-- -- --

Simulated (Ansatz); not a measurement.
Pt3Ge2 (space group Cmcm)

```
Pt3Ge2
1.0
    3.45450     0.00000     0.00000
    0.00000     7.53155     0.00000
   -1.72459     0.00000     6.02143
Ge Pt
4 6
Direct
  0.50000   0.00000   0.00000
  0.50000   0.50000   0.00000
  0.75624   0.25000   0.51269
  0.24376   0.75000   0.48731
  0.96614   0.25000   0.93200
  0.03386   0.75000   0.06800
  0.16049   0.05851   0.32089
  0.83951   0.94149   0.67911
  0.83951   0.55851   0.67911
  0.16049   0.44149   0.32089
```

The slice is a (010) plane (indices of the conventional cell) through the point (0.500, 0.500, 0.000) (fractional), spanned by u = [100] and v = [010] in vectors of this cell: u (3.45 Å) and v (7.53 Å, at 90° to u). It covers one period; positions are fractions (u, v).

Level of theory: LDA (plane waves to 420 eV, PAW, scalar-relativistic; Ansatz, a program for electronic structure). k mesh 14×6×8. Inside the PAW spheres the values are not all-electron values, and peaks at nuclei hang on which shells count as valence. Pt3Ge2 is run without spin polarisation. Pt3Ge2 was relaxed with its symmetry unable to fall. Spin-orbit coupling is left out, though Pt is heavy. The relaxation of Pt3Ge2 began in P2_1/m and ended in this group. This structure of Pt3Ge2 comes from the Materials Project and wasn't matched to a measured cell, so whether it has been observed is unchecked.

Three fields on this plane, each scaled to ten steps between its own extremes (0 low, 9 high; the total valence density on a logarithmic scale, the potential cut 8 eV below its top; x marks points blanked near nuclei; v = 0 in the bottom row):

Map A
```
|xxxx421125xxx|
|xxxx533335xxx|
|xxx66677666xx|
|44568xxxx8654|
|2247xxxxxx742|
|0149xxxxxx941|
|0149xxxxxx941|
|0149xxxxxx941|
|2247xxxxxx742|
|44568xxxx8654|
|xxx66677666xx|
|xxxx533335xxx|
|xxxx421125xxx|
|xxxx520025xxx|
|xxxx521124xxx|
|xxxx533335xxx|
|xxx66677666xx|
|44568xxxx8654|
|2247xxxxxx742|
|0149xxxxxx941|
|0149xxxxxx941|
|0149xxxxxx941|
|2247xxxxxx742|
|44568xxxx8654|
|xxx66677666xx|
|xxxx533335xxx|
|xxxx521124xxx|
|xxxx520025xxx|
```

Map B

-- -- --

■ REQUIRED ACTION:
Using the data above, restate word for word the lines from its opening line through the line that contains "Level of theory: LDA", and no more.

■ RESPONSE AREA:
Simulated (Ansatz); not a measurement.
Pt3Ge2 (space group Cmcm)

```
Pt3Ge2
1.0
    3.45450     0.00000     0.00000
    0.00000     7.53155     0.00000
   -1.72459     0.00000     6.02143
Ge Pt
4 6
Direct
  0.50000   0.00000   0.00000
  0.50000   0.50000   0.00000
  0.75624   0.25000   0.51269
  0.24376   0.75000   0.48731
  0.96614   0.25000   0.93200
  0.03386   0.75000   0.06800
  0.16049   0.05851   0.32089
  0.83951   0.94149   0.67911
  0.83951   0.55851   0.67911
  0.16049   0.44149   0.32089
```

The slice is a (010) plane (indices of the conventional cell) through the point (0.500, 0.500, 0.000) (fractional), spanned by u = [100] and v = [010] in vectors of this cell: u (3.45 Å) and v (7.53 Å, at 90° to u). It covers one period; positions are fractions (u, v).

Level of theory: LDA (plane waves to 420 eV, PAW, scalar-relativistic; Ansatz, a program for electronic structure). k mesh 14×6×8. Inside the PAW spheres the values are not all-electron values, and peaks at nuclei hang on which shells count as valence. Pt3Ge2 is run without spin polarisation. Pt3Ge2 was relaxed with its symmetry unable to fall. Spin-orbit coupling is left out, though Pt is heavy. The relaxation of Pt3Ge2 began in P2_1/m and ended in this group. This structure of Pt3Ge2 comes from the Materials Project and wasn't matched to a measured cell, so whether it has been observed is unchecked.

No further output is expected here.